- - - - - - -

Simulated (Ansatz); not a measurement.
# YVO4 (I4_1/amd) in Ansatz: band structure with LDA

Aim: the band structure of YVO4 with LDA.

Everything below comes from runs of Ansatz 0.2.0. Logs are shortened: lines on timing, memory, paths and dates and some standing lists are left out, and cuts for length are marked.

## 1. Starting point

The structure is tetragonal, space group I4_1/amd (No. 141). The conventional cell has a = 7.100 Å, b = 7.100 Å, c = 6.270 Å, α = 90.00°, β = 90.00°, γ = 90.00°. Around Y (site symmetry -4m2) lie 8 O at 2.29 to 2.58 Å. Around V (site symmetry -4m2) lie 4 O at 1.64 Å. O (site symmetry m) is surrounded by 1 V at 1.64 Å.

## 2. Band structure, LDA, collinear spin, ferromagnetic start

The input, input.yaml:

- - - - - - -

Work order:
Transcribe the opening lines of the listing exactly, please. Stop after the line that contains "## 2. Band structure, LDA, collinear".

Task result:
Simulated (Ansatz); not a measurement.
# YVO4 (I4_1/amd) in Ansatz: band structure with LDA

Aim: the band structure of YVO4 with LDA.

Everything below comes from runs of Ansatz 0.2.0. Logs are shortened: lines on timing, memory, paths and dates and some standing lists are left out, and cuts for length are marked.

## 1. Starting point

The structure is tetragonal, space group I4_1/amd (No. 141). The conventional cell has a = 7.100 Å, b = 7.100 Å, c = 6.270 Å, α = 90.00°, β = 90.00°, γ = 90.00°. Around Y (site symmetry -4m2) lie 8 O at 2.29 to 2.58 Å. Around V (site symmetry -4m2) lie 4 O at 1.64 Å. O (site symmetry m) is surrounded by 1 V at 1.64 Å.

## 2. Band structure, LDA, collinear spin, ferromagnetic start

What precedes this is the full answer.